+++

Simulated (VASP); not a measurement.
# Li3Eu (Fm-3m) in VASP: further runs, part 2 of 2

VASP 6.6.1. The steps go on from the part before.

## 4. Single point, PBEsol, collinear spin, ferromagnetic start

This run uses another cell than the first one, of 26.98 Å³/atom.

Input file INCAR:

+++

Work order: Every entry above should be duplicated exactly.

Written reply:
Simulated (VASP); not a measurement.
# Li3Eu (Fm-3m) in VASP: further runs, part 2 of 2

VASP 6.6.1. The steps go on from the part before.

## 4. Single point, PBEsol, collinear spin, ferromagnetic start

This run uses another cell than the first one, of 26.98 Å³/atom.

Input file INCAR:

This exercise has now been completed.